» **Work request**:
Retype the records exactly, including every line.

» **Input data**:
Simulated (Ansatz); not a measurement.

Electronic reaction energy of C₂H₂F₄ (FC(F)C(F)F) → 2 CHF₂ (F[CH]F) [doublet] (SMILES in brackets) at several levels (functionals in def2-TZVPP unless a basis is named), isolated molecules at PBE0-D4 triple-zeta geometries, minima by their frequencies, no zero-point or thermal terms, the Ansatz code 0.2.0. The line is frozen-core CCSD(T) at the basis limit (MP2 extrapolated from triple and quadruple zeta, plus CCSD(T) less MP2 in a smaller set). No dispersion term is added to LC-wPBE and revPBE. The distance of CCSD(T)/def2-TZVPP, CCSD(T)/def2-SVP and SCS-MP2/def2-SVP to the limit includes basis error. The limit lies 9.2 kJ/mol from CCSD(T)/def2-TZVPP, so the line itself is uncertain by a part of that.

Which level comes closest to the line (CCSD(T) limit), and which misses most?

» **Answer space**:
Simulated (Ansatz); not a measurement.

Electronic reaction energy of C₂H₂F₄ (FC(F)C(F)F) → 2 CHF₂ (F[CH]F) [doublet] (SMILES in brackets) at several levels (functionals in def2-TZVPP unless a basis is named), isolated molecules at PBE0-D4 triple-zeta geometries, minima by their frequencies, no zero-point or thermal terms, the Ansatz code 0.2.0. The line is frozen-core CCSD(T) at the basis limit (MP2 extrapolated from triple and quadruple zeta, plus CCSD(T) less MP2 in a smaller set). No dispersion term is added to LC-wPBE and revPBE. The distance of CCSD(T)/def2-TZVPP, CCSD(T)/def2-SVP and SCS-MP2/def2-SVP to the limit includes basis error. The limit lies 9.2 kJ/mol from CCSD(T)/def2-TZVPP, so the line itself is uncertain by a part of that.

Which level comes closest to the line (CCSD(T) limit), and which misses most?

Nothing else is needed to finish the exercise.